Brief ▸ Give the entries again, exactly as written.

Data shown ▸
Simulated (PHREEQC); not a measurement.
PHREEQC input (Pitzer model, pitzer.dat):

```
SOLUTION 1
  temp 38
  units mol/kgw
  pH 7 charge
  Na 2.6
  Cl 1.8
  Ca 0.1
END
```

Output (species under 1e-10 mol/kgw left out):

Exercise answer ▸
Simulated (PHREEQC); not a measurement.
PHREEQC input (Pitzer model, pitzer.dat):

```
SOLUTION 1
  temp 38
  units mol/kgw
  pH 7 charge
  Na 2.6
  Cl 1.8
  Ca 0.1
END
```

Output (species under 1e-10 mol/kgw left out):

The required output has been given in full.